WORK ORDER |
Nothing is to be left out; print all the entries exactly.

· · ·

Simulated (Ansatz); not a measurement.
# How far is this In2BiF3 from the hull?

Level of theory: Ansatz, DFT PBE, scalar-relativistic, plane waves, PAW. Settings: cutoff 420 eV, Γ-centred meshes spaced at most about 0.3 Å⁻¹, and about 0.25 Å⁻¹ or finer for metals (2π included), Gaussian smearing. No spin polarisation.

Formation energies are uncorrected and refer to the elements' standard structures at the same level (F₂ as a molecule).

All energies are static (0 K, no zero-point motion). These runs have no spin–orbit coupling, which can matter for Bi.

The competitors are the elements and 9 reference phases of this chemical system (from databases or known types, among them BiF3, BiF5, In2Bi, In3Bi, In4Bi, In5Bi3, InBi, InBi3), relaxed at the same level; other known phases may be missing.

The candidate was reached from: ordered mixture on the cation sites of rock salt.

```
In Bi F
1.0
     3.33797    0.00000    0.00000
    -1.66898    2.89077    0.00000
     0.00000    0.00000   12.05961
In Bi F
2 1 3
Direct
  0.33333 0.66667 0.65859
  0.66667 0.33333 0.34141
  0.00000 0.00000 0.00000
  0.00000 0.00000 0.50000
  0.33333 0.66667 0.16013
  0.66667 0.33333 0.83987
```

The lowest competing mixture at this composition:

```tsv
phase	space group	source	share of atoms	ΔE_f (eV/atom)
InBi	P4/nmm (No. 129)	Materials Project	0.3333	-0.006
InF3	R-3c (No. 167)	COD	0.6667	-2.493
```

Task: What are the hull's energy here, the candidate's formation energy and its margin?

· · ·

EXPECTED ANSWER |
Simulated (Ansatz); not a measurement.
# How far is this In2BiF3 from the hull?

Level of theory: Ansatz, DFT PBE, scalar-relativistic, plane waves, PAW. Settings: cutoff 420 eV, Γ-centred meshes spaced at most about 0.3 Å⁻¹, and about 0.25 Å⁻¹ or finer for metals (2π included), Gaussian smearing. No spin polarisation.

Formation energies are uncorrected and refer to the elements' standard structures at the same level (F₂ as a molecule).

All energies are static (0 K, no zero-point motion). These runs have no spin–orbit coupling, which can matter for Bi.

The competitors are the elements and 9 reference phases of this chemical system (from databases or known types, among them BiF3, BiF5, In2Bi, In3Bi, In4Bi, In5Bi3, InBi, InBi3), relaxed at the same level; other known phases may be missing.

The candidate was reached from: ordered mixture on the cation sites of rock salt.

```
In Bi F
1.0
     3.33797    0.00000    0.00000
    -1.66898    2.89077    0.00000
     0.00000    0.00000   12.05961
In Bi F
2 1 3
Direct
  0.33333 0.66667 0.65859
  0.66667 0.33333 0.34141
  0.00000 0.00000 0.00000
  0.00000 0.00000 0.50000
  0.33333 0.66667 0.16013
  0.66667 0.33333 0.83987
```

The lowest competing mixture at this composition:

```tsv
phase	space group	source	share of atoms	ΔE_f (eV/atom)
InBi	P4/nmm (No. 129)	Materials Project	0.3333	-0.006
InF3	R-3c (No. 167)	COD	0.6667	-2.493
```

Task: What are the hull's energy here, the candidate's formation energy and its margin?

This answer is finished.